▶ **REQUIRED ACTION**
Of the lines below, write out exactly those from the line with "## 4. J couplings: B3LYP/MINI" through the line with "With the program's", both included, and skip the rest.

▶ **LISTED ENTRIES**
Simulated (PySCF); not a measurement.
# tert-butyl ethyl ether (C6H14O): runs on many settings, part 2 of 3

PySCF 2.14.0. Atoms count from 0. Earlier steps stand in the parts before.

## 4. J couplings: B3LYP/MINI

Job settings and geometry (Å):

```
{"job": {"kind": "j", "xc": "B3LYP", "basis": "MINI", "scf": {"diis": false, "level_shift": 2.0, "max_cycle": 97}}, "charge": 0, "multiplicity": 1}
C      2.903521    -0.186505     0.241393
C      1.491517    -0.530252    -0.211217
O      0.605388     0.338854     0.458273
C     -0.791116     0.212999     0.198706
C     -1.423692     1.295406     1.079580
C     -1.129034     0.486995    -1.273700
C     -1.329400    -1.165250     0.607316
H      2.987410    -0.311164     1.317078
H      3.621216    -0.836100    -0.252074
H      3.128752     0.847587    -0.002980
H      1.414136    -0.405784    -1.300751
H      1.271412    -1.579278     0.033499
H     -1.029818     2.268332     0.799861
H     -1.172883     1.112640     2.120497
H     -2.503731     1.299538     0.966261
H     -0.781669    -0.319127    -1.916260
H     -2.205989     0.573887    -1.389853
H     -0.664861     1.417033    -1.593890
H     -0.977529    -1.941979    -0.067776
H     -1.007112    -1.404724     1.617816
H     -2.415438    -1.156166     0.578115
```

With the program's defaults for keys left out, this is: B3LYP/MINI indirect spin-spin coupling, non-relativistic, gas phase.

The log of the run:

▶ **ANSWER BOX**
## 4. J couplings: B3LYP/MINI

Job settings and geometry (Å):

```
{"job": {"kind": "j", "xc": "B3LYP", "basis": "MINI", "scf": {"diis": false, "level_shift": 2.0, "max_cycle": 97}}, "charge": 0, "multiplicity": 1}
C      2.903521    -0.186505     0.241393
C      1.491517    -0.530252    -0.211217
O      0.605388     0.338854     0.458273
C     -0.791116     0.212999     0.198706
C     -1.423692     1.295406     1.079580
C     -1.129034     0.486995    -1.273700
C     -1.329400    -1.165250     0.607316
H      2.987410    -0.311164     1.317078
H      3.621216    -0.836100    -0.252074
H      3.128752     0.847587    -0.002980
H      1.414136    -0.405784    -1.300751
H      1.271412    -1.579278     0.033499
H     -1.029818     2.268332     0.799861
H     -1.172883     1.112640     2.120497
H     -2.503731     1.299538     0.966261
H     -0.781669    -0.319127    -1.916260
H     -2.205989     0.573887    -1.389853
H     -0.664861     1.417033    -1.593890
H     -0.977529    -1.941979    -0.067776
H     -1.007112    -1.404724     1.617816
H     -2.415438    -1.156166     0.578115
```

With the program's defaults for keys left out, this is: B3LYP/MINI indirect spin-spin coupling, non-relativistic, gas phase.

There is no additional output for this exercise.